(Data listing):
☆ ☆ ☆ ☆
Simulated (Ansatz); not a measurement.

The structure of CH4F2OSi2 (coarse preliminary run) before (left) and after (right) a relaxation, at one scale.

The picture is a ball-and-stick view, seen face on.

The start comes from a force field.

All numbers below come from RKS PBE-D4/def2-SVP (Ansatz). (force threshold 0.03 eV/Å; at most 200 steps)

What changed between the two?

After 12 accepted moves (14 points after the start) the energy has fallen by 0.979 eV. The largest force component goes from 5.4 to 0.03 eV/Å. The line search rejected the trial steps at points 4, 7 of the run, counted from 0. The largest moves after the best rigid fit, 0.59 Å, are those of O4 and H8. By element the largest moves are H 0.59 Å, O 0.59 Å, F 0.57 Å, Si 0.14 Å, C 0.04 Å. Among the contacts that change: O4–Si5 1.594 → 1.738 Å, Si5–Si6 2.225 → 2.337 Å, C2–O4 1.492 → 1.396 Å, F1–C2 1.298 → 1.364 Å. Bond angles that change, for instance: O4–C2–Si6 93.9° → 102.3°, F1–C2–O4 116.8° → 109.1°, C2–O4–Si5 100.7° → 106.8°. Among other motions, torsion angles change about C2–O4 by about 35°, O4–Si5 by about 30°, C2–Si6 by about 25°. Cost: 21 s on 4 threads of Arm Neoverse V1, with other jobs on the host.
☆ ☆ ☆ ☆

(Activity):
Beginning at the line above with "All numbers below" and finishing at the line with "What changed between the two?", return each line exactly and return nothing else.

(Expected answer):
All numbers below come from RKS PBE-D4/def2-SVP (Ansatz). (force threshold 0.03 eV/Å; at most 200 steps)

What changed between the two?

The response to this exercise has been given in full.